— Work item —
When you write out the entries, keep every line exactly as it appears.

[[ Data extract, beginning ]]

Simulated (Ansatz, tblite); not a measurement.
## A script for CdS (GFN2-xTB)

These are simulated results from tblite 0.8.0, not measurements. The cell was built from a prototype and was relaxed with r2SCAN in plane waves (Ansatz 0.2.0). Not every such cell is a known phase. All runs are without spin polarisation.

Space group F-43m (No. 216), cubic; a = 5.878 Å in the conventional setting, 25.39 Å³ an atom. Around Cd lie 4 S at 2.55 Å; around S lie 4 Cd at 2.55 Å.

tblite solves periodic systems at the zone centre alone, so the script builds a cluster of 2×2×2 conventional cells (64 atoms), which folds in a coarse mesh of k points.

[[ Data extract, end ]]

— Task result —
Simulated (Ansatz, tblite); not a measurement.
## A script for CdS (GFN2-xTB)

These are simulated results from tblite 0.8.0, not measurements. The cell was built from a prototype and was relaxed with r2SCAN in plane waves (Ansatz 0.2.0). Not every such cell is a known phase. All runs are without spin polarisation.

Space group F-43m (No. 216), cubic; a = 5.878 Å in the conventional setting, 25.39 Å³ an atom. Around Cd lie 4 S at 2.55 Å; around S lie 4 Cd at 2.55 Å.

tblite solves periodic systems at the zone centre alone, so the script builds a cluster of 2×2×2 conventional cells (64 atoms), which folds in a coarse mesh of k points.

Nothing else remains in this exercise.